Exactly as they appear, restate the lines of the material, from the first through the one containing "# Pt4Sr2Cd8, r2SCAN: a".

Start of Block
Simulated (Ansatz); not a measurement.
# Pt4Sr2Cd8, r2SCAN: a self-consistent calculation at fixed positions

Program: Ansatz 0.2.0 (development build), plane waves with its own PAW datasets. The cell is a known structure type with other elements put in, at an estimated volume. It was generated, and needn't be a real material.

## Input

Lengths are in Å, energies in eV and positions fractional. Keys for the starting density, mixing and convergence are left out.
End of Block

## [Worked solution]
Simulated (Ansatz); not a measurement.
# Pt4Sr2Cd8, r2SCAN: a self-consistent calculation at fixed positions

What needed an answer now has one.